------ SUPPLIED DATA ------

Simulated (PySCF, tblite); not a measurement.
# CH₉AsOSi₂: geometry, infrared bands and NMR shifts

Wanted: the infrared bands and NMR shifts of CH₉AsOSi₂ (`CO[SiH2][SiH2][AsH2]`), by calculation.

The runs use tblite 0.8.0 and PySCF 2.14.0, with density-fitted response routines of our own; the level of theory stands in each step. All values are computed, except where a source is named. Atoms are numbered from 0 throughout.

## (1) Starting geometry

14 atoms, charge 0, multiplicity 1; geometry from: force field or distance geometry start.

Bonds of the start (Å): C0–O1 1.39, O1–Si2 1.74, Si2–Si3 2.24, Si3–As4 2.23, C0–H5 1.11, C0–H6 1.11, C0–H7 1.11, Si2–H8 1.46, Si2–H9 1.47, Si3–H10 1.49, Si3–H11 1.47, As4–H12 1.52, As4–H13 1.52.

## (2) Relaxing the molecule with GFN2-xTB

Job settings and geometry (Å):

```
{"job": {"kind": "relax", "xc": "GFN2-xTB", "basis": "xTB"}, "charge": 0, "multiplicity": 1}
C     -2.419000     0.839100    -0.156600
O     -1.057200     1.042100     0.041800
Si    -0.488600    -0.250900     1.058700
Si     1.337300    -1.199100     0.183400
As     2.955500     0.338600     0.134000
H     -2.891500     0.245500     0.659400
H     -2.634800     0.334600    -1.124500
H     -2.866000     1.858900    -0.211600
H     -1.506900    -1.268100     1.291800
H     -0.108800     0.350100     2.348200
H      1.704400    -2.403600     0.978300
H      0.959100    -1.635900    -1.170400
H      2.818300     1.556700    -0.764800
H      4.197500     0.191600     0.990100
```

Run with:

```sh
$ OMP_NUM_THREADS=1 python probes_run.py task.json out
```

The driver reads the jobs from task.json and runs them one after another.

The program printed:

------

- _WORK ORDER_
Lines from the start of the material above through the line containing "14 atoms, charge" are to be duplicated exactly, and only those.

- _RESULT_
Simulated (PySCF, tblite); not a measurement.
# CH₉AsOSi₂: geometry, infrared bands and NMR shifts

Wanted: the infrared bands and NMR shifts of CH₉AsOSi₂ (`CO[SiH2][SiH2][AsH2]`), by calculation.

The runs use tblite 0.8.0 and PySCF 2.14.0, with density-fitted response routines of our own; the level of theory stands in each step. All values are computed, except where a source is named. Atoms are numbered from 0 throughout.

## (1) Starting geometry

14 atoms, charge 0, multiplicity 1; geometry from: force field or distance geometry start.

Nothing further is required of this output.